Please give back, word for word, each line from the start of the entries through the one in which "LaAs in the" is found.

Information shown START

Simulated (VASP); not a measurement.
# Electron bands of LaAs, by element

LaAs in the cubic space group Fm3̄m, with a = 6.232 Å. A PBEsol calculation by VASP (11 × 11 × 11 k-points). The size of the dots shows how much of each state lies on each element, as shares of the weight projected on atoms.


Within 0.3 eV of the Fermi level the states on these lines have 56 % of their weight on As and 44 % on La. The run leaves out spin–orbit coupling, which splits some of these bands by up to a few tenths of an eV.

Information shown END

#### Answer area
Simulated (VASP); not a measurement.
# Electron bands of LaAs, by element

LaAs in the cubic space group Fm3̄m, with a = 6.232 Å. A PBEsol calculation by VASP (11 × 11 × 11 k-points). The size of the dots shows how much of each state lies on each element, as shares of the weight projected on atoms.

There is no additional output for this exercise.